**Data listing:**
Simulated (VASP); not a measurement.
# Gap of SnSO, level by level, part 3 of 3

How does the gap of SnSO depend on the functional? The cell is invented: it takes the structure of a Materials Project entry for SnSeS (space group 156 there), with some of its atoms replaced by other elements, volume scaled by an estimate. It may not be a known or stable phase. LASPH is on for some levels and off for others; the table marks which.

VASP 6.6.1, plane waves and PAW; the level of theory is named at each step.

**Brief:** Transcribe, exactly and completely, all of the entries.

**Answer section:**
Simulated (VASP); not a measurement.
# Gap of SnSO, level by level, part 3 of 3

How does the gap of SnSO depend on the functional? The cell is invented: it takes the structure of a Materials Project entry for SnSeS (space group 156 there), with some of its atoms replaced by other elements, volume scaled by an estimate. It may not be a known or stable phase. LASPH is on for some levels and off for others; the table marks which.

VASP 6.6.1, plane waves and PAW; the level of theory is named at each step.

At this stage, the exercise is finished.